▸ **Assigned task**
Transcribe exactly each line of the entries, from the opening line to the line with "system as given**", with both of those lines included.

Segment Start: Dataset records

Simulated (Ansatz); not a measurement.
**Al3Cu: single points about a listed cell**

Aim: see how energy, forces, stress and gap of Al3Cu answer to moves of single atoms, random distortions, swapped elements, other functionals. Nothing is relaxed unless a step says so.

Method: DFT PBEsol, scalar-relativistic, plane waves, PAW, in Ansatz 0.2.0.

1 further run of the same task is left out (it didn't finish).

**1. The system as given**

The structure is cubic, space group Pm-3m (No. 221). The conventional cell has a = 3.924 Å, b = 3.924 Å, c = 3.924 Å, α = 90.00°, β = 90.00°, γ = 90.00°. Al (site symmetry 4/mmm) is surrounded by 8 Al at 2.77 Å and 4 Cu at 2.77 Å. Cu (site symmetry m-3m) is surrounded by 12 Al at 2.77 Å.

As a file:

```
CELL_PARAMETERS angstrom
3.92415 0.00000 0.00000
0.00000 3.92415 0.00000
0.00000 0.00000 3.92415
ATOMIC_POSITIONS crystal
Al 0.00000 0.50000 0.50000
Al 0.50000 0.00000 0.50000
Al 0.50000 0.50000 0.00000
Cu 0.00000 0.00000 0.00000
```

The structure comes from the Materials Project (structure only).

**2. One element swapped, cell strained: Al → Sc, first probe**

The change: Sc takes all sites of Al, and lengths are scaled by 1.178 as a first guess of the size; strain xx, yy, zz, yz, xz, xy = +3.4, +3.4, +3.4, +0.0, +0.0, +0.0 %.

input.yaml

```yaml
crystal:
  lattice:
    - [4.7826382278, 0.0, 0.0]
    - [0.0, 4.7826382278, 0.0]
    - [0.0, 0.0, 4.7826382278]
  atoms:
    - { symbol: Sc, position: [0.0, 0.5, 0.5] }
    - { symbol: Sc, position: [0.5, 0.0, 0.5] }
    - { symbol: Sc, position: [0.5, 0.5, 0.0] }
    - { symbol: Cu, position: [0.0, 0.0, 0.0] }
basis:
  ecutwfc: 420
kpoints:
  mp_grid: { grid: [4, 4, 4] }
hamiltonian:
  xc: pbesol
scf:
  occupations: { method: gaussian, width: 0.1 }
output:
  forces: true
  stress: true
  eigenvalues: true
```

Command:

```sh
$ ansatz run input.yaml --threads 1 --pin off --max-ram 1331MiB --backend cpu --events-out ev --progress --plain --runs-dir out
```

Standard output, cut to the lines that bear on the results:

Segment End: Dataset records

▸ **Problem solution**
Simulated (Ansatz); not a measurement.
**Al3Cu: single points about a listed cell**

Aim: see how energy, forces, stress and gap of Al3Cu answer to moves of single atoms, random distortions, swapped elements, other functionals. Nothing is relaxed unless a step says so.

Method: DFT PBEsol, scalar-relativistic, plane waves, PAW, in Ansatz 0.2.0.

1 further run of the same task is left out (it didn't finish).

**1. The system as given**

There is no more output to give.